> _Record excerpts_:
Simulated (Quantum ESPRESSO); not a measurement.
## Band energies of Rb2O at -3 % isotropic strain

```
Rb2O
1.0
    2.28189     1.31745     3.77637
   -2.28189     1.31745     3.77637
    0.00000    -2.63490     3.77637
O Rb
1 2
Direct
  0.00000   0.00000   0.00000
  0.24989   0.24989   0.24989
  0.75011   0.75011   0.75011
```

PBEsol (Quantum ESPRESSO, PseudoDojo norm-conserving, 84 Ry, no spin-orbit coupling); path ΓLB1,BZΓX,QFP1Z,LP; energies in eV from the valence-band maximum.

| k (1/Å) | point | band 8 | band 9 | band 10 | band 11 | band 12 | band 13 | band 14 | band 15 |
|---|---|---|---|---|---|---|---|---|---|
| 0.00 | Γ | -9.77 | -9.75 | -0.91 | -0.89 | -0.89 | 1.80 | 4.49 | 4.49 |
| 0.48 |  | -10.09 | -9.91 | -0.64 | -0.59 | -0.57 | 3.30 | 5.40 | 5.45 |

> _Assigned task_:
Output only the lines from the top of the entries through the one holding "4.49 | 4.49 |", copied exactly.

> _Task solution_:
Simulated (Quantum ESPRESSO); not a measurement.
## Band energies of Rb2O at -3 % isotropic strain

```
Rb2O
1.0
    2.28189     1.31745     3.77637
   -2.28189     1.31745     3.77637
    0.00000    -2.63490     3.77637
O Rb
1 2
Direct
  0.00000   0.00000   0.00000
  0.24989   0.24989   0.24989
  0.75011   0.75011   0.75011
```

PBEsol (Quantum ESPRESSO, PseudoDojo norm-conserving, 84 Ry, no spin-orbit coupling); path ΓLB1,BZΓX,QFP1Z,LP; energies in eV from the valence-band maximum.

| k (1/Å) | point | band 8 | band 9 | band 10 | band 11 | band 12 | band 13 | band 14 | band 15 |
|---|---|---|---|---|---|---|---|---|---|
| 0.00 | Γ | -9.77 | -9.75 | -0.91 | -0.89 | -0.89 | 1.80 | 4.49 | 4.49 |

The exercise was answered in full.